> [Work instruction]:
Restate verbatim the span of lines below between the line with "Not the usual" and the line with "Potentials: the later", including those two lines, and only that span.

> [Entries provided]:
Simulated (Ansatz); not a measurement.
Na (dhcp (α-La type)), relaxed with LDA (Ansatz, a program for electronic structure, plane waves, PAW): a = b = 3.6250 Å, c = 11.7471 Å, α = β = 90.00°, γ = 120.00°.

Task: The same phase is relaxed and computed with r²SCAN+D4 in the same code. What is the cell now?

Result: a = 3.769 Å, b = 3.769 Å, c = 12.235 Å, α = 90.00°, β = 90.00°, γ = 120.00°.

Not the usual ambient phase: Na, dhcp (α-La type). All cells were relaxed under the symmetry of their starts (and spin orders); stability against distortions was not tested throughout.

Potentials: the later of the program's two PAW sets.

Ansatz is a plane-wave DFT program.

> [Written reply]:
Not the usual ambient phase: Na, dhcp (α-La type). All cells were relaxed under the symmetry of their starts (and spin orders); stability against distortions was not tested throughout.

Potentials: the later of the program's two PAW sets.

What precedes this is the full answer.